_ASSIGNED TASK:_
Exactly as written, copy the lines of the data below from the first through the one containing "20 atoms, charge".

_DATA:_
>>>

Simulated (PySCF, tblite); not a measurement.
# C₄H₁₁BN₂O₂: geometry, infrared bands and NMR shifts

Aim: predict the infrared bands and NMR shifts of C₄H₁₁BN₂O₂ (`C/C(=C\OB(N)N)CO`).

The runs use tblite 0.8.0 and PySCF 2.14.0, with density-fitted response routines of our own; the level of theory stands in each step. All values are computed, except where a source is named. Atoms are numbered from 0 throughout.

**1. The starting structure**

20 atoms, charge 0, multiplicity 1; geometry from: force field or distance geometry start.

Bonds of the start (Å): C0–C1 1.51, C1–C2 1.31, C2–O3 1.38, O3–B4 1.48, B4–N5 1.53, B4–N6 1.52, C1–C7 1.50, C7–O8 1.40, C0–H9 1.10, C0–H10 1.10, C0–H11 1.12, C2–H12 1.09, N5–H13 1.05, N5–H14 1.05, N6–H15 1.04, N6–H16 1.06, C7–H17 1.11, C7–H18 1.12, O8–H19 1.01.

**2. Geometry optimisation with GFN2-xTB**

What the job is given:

<<<

_WRITTEN ANSWER:_
Simulated (PySCF, tblite); not a measurement.
# C₄H₁₁BN₂O₂: geometry, infrared bands and NMR shifts

Aim: predict the infrared bands and NMR shifts of C₄H₁₁BN₂O₂ (`C/C(=C\OB(N)N)CO`).

The runs use tblite 0.8.0 and PySCF 2.14.0, with density-fitted response routines of our own; the level of theory stands in each step. All values are computed, except where a source is named. Atoms are numbered from 0 throughout.

**1. The starting structure**

20 atoms, charge 0, multiplicity 1; geometry from: force field or distance geometry start.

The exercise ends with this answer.